Brief
Find the line with "CH3Al has 5" in the entries below, then reproduce it and every line after it down to and including the line with "Bond lengths: C1–Al2", exactly.

*** Opening Given information ***

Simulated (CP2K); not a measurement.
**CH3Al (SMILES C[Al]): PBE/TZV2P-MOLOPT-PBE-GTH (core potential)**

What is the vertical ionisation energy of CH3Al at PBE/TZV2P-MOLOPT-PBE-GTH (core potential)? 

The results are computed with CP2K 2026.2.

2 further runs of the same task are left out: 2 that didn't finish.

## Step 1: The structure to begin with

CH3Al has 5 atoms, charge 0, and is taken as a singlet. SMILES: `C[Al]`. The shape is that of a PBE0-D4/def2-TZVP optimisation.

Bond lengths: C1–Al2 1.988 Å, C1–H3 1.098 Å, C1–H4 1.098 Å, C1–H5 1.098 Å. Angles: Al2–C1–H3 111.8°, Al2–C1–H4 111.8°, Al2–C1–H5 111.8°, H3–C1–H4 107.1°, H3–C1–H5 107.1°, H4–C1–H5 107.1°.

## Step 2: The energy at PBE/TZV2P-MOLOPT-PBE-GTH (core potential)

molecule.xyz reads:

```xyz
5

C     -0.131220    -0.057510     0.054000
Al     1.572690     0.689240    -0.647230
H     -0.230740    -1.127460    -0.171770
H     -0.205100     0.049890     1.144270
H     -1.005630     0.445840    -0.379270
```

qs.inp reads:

*** Closing Given information ***

Task response
CH3Al has 5 atoms, charge 0, and is taken as a singlet. SMILES: `C[Al]`. The shape is that of a PBE0-D4/def2-TZVP optimisation.

Bond lengths: C1–Al2 1.988 Å, C1–H3 1.098 Å, C1–H4 1.098 Å, C1–H5 1.098 Å. Angles: Al2–C1–H3 111.8°, Al2–C1–H4 111.8°, Al2–C1–H5 111.8°, H3–C1–H4 107.1°, H3–C1–H5 107.1°, H4–C1–H5 107.1°.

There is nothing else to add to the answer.